━━ Data records

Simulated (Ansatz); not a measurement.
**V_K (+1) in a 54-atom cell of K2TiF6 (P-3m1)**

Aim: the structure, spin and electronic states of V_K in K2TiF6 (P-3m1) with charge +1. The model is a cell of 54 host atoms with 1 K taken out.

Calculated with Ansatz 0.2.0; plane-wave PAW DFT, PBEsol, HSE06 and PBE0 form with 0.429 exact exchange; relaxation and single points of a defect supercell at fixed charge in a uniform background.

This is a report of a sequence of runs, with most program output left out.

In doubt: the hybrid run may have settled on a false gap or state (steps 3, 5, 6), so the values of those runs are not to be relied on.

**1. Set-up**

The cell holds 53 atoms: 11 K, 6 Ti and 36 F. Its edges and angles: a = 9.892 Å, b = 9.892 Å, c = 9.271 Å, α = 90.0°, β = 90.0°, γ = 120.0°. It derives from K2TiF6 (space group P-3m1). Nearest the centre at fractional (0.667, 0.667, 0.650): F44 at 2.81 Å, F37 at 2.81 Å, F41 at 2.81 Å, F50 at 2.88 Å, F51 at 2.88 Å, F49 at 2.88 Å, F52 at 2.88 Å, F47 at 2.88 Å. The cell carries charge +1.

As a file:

━━━━

Activity:
Give again, word for word, the records from their first line to the one with "The cell holds", and leave out all else.

Task response:
Simulated (Ansatz); not a measurement.
**V_K (+1) in a 54-atom cell of K2TiF6 (P-3m1)**

Aim: the structure, spin and electronic states of V_K in K2TiF6 (P-3m1) with charge +1. The model is a cell of 54 host atoms with 1 K taken out.

Calculated with Ansatz 0.2.0; plane-wave PAW DFT, PBEsol, HSE06 and PBE0 form with 0.429 exact exchange; relaxation and single points of a defect supercell at fixed charge in a uniform background.

This is a report of a sequence of runs, with most program output left out.

In doubt: the hybrid run may have settled on a false gap or state (steps 3, 5, 6), so the values of those runs are not to be relied on.

**1. Set-up**

The cell holds 53 atoms: 11 K, 6 Ti and 36 F. Its edges and angles: a = 9.892 Å, b = 9.892 Å, c = 9.271 Å, α = 90.0°, β = 90.0°, γ = 120.0°. It derives from K2TiF6 (space group P-3m1). Nearest the centre at fractional (0.667, 0.667, 0.650): F44 at 2.81 Å, F37 at 2.81 Å, F41 at 2.81 Å, F50 at 2.88 Å, F51 at 2.88 Å, F49 at 2.88 Å, F52 at 2.88 Å, F47 at 2.88 Å. The cell carries charge +1.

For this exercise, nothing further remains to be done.